* _Work order_
Quote the records below word for word, please, from the very first line through the one that contains "Question: What are", and nothing beyond it.

* _Dataset extract_
--- --- ---

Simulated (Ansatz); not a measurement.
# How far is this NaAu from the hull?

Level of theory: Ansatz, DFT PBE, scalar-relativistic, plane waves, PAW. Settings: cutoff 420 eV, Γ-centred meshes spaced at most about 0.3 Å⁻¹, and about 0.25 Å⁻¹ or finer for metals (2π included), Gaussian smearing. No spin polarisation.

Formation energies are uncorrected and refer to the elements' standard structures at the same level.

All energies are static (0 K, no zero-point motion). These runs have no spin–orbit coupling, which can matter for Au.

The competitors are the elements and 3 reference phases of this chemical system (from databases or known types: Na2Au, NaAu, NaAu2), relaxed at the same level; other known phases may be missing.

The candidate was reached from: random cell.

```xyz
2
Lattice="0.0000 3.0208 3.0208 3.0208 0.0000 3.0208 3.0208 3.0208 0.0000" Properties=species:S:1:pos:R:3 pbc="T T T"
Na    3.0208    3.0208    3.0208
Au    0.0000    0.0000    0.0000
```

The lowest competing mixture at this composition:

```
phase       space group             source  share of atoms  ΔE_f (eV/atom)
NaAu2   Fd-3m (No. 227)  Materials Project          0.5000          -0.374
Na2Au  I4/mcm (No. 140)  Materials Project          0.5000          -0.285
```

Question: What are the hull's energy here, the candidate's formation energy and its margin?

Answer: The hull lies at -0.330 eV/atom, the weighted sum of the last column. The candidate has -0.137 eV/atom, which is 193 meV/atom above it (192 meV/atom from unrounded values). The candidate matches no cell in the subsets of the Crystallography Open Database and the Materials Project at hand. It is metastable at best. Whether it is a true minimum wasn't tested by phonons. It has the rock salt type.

--- --- ---

* _Answer section_
Simulated (Ansatz); not a measurement.
# How far is this NaAu from the hull?

Level of theory: Ansatz, DFT PBE, scalar-relativistic, plane waves, PAW. Settings: cutoff 420 eV, Γ-centred meshes spaced at most about 0.3 Å⁻¹, and about 0.25 Å⁻¹ or finer for metals (2π included), Gaussian smearing. No spin polarisation.

Formation energies are uncorrected and refer to the elements' standard structures at the same level.

All energies are static (0 K, no zero-point motion). These runs have no spin–orbit coupling, which can matter for Au.

The competitors are the elements and 3 reference phases of this chemical system (from databases or known types: Na2Au, NaAu, NaAu2), relaxed at the same level; other known phases may be missing.

The candidate was reached from: random cell.

```xyz
2
Lattice="0.0000 3.0208 3.0208 3.0208 0.0000 3.0208 3.0208 3.0208 0.0000" Properties=species:S:1:pos:R:3 pbc="T T T"
Na    3.0208    3.0208    3.0208
Au    0.0000    0.0000    0.0000
```

The lowest competing mixture at this composition:

```
phase       space group             source  share of atoms  ΔE_f (eV/atom)
NaAu2   Fd-3m (No. 227)  Materials Project          0.5000          -0.374
Na2Au  I4/mcm (No. 140)  Materials Project          0.5000          -0.285
```

Question: What are the hull's energy here, the candidate's formation energy and its margin?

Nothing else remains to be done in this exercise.